▶ [Action item]:
Set down exactly the first line of the entries and every line after it, through the line with "Aim: in AlRh2, a".

▶ [Records supplied]:
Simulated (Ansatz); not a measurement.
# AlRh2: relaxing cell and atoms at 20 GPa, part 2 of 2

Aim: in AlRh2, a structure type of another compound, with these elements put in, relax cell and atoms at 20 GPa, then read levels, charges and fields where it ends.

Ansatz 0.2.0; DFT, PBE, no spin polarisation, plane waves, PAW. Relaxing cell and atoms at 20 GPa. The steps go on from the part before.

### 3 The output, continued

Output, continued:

▶ [Solution]:
Simulated (Ansatz); not a measurement.
# AlRh2: relaxing cell and atoms at 20 GPa, part 2 of 2

Aim: in AlRh2, a structure type of another compound, with these elements put in, relax cell and atoms at 20 GPa, then read levels, charges and fields where it ends.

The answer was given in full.